* ACTIVITY: The answer should match the records character for character.

[Start of Attachment]
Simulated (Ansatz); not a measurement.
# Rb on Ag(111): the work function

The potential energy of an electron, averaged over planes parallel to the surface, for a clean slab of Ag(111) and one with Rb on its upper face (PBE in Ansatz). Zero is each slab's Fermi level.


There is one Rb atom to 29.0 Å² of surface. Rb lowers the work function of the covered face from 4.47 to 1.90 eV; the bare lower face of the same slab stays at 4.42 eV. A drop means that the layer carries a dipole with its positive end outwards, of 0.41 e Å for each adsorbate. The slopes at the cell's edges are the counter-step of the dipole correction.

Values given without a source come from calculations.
[End of Attachment]

* ANSWER SECTION:
Simulated (Ansatz); not a measurement.
# Rb on Ag(111): the work function

The potential energy of an electron, averaged over planes parallel to the surface, for a clean slab of Ag(111) and one with Rb on its upper face (PBE in Ansatz). Zero is each slab's Fermi level.


There is one Rb atom to 29.0 Å² of surface. Rb lowers the work function of the covered face from 4.47 to 1.90 eV; the bare lower face of the same slab stays at 4.42 eV. A drop means that the layer carries a dipole with its positive end outwards, of 0.41 e Å for each adsorbate. The slopes at the cell's edges are the counter-step of the dipole correction.

Values given without a source come from calculations.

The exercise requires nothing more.